**WORK ORDER:**
Please write each entry out again exactly as shown.

*** Opening DATA RECORDS ***

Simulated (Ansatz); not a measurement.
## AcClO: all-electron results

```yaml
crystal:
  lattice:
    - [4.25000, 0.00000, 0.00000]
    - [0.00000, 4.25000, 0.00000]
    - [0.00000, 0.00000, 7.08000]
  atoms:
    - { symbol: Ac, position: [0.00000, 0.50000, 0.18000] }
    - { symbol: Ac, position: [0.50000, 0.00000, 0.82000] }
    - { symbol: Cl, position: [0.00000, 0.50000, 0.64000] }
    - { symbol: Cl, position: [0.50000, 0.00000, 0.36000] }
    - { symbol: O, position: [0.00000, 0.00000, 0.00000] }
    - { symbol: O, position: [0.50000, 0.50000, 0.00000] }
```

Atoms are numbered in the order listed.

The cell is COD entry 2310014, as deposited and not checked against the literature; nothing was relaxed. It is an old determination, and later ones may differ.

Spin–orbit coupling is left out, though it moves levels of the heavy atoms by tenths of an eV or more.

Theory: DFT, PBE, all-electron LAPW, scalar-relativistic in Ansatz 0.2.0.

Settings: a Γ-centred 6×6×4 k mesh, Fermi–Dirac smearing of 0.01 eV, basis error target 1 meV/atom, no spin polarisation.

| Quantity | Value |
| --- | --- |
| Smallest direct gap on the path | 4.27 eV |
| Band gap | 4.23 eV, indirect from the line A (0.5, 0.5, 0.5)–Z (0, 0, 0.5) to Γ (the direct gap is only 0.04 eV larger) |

*** Closing DATA RECORDS ***

**RESPONSE BOX:**
Simulated (Ansatz); not a measurement.
## AcClO: all-electron results

```yaml
crystal:
  lattice:
    - [4.25000, 0.00000, 0.00000]
    - [0.00000, 4.25000, 0.00000]
    - [0.00000, 0.00000, 7.08000]
  atoms:
    - { symbol: Ac, position: [0.00000, 0.50000, 0.18000] }
    - { symbol: Ac, position: [0.50000, 0.00000, 0.82000] }
    - { symbol: Cl, position: [0.00000, 0.50000, 0.64000] }
    - { symbol: Cl, position: [0.50000, 0.00000, 0.36000] }
    - { symbol: O, position: [0.00000, 0.00000, 0.00000] }
    - { symbol: O, position: [0.50000, 0.50000, 0.00000] }
```

Atoms are numbered in the order listed.

The cell is COD entry 2310014, as deposited and not checked against the literature; nothing was relaxed. It is an old determination, and later ones may differ.

Spin–orbit coupling is left out, though it moves levels of the heavy atoms by tenths of an eV or more.

Theory: DFT, PBE, all-electron LAPW, scalar-relativistic in Ansatz 0.2.0.

Settings: a Γ-centred 6×6×4 k mesh, Fermi–Dirac smearing of 0.01 eV, basis error target 1 meV/atom, no spin polarisation.

| Quantity | Value |
| --- | --- |
| Smallest direct gap on the path | 4.27 eV |
| Band gap | 4.23 eV, indirect from the line A (0.5, 0.5, 0.5)–Z (0, 0, 0.5) to Γ (the direct gap is only 0.04 eV larger) |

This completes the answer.